Work task: Extract, without alteration, each line from the start of the listing to the line bearing "LaN (space group".

Start of Material provided

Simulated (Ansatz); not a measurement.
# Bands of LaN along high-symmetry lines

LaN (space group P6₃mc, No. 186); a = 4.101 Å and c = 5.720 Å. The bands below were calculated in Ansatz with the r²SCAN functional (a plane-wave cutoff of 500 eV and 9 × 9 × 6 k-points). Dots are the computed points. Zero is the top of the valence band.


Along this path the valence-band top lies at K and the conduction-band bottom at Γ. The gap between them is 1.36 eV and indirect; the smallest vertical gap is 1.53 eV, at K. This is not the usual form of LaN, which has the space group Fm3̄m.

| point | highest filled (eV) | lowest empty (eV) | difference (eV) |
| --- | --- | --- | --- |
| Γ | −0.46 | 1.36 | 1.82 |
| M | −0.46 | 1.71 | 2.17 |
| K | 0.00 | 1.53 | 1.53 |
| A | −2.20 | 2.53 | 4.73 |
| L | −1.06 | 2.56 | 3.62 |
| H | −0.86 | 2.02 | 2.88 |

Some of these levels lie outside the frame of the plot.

End of Material provided

Exercise output:
Simulated (Ansatz); not a measurement.
# Bands of LaN along high-symmetry lines

LaN (space group P6₃mc, No. 186); a = 4.101 Å and c = 5.720 Å. The bands below were calculated in Ansatz with the r²SCAN functional (a plane-wave cutoff of 500 eV and 9 × 9 × 6 k-points). Dots are the computed points. Zero is the top of the valence band.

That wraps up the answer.